Required action
From the first record to the last, write each one out again exactly.

──────────
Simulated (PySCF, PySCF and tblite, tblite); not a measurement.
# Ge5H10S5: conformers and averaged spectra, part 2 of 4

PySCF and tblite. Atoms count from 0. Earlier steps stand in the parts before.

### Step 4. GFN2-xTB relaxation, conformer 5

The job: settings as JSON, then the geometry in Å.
──────────

Response area
Simulated (PySCF, PySCF and tblite, tblite); not a measurement.
# Ge5H10S5: conformers and averaged spectra, part 2 of 4

PySCF and tblite. Atoms count from 0. Earlier steps stand in the parts before.

### Step 4. GFN2-xTB relaxation, conformer 5

The job: settings as JSON, then the geometry in Å.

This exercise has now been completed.